#### [Brief]
Send back the listing, word for word.

[Records supplied]

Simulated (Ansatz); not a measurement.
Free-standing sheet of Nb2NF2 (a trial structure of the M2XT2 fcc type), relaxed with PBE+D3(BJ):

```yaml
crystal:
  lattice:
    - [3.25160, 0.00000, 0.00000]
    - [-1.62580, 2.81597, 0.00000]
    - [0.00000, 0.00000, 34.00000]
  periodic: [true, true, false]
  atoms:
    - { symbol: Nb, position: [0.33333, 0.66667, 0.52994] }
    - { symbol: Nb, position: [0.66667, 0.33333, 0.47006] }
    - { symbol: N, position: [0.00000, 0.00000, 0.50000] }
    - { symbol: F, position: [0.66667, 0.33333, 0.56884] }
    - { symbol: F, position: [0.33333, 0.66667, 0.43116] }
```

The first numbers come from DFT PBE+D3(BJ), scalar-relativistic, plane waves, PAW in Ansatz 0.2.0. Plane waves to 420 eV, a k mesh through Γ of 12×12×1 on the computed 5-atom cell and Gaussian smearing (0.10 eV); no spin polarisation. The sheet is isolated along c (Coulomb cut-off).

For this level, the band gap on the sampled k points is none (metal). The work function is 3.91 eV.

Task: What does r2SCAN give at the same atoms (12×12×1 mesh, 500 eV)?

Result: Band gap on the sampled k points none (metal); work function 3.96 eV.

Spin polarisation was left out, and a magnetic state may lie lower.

[/Records supplied]

#### [Answer section]
Simulated (Ansatz); not a measurement.
Free-standing sheet of Nb2NF2 (a trial structure of the M2XT2 fcc type), relaxed with PBE+D3(BJ):

```yaml
crystal:
  lattice:
    - [3.25160, 0.00000, 0.00000]
    - [-1.62580, 2.81597, 0.00000]
    - [0.00000, 0.00000, 34.00000]
  periodic: [true, true, false]
  atoms:
    - { symbol: Nb, position: [0.33333, 0.66667, 0.52994] }
    - { symbol: Nb, position: [0.66667, 0.33333, 0.47006] }
    - { symbol: N, position: [0.00000, 0.00000, 0.50000] }
    - { symbol: F, position: [0.66667, 0.33333, 0.56884] }
    - { symbol: F, position: [0.33333, 0.66667, 0.43116] }
```

The first numbers come from DFT PBE+D3(BJ), scalar-relativistic, plane waves, PAW in Ansatz 0.2.0. Plane waves to 420 eV, a k mesh through Γ of 12×12×1 on the computed 5-atom cell and Gaussian smearing (0.10 eV); no spin polarisation. The sheet is isolated along c (Coulomb cut-off).

For this level, the band gap on the sampled k points is none (metal). The work function is 3.91 eV.

Task: What does r2SCAN give at the same atoms (12×12×1 mesh, 500 eV)?

Result: Band gap on the sampled k points none (metal); work function 3.96 eV.

Spin polarisation was left out, and a magnetic state may lie lower.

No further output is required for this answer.